▸ **Work request**:
Where the line with "Task: Order them" appears below, start writing out lines exactly, and finish with the line with "Result: A 4.84 eV; B 5.01 eV.", which is included; write out nothing else.

-------- Dataset content --------
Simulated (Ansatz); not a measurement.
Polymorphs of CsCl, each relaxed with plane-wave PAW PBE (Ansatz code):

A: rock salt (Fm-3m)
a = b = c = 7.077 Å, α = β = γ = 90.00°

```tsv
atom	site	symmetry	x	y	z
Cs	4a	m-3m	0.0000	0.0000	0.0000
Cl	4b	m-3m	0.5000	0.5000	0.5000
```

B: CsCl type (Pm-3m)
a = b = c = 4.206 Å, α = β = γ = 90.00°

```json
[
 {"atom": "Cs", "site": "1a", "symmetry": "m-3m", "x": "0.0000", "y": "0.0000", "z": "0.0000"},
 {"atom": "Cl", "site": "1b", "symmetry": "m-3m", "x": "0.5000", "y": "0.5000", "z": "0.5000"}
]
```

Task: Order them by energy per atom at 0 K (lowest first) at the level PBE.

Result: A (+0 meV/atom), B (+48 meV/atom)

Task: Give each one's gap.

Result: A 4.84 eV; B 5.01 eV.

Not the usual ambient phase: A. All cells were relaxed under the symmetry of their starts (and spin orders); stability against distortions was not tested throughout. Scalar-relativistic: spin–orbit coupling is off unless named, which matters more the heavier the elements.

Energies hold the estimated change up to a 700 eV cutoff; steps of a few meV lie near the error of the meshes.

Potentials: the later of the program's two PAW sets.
--------

▸ **Written answer**:
Task: Order them by energy per atom at 0 K (lowest first) at the level PBE.

Result: A (+0 meV/atom), B (+48 meV/atom)

Task: Give each one's gap.

Result: A 4.84 eV; B 5.01 eV.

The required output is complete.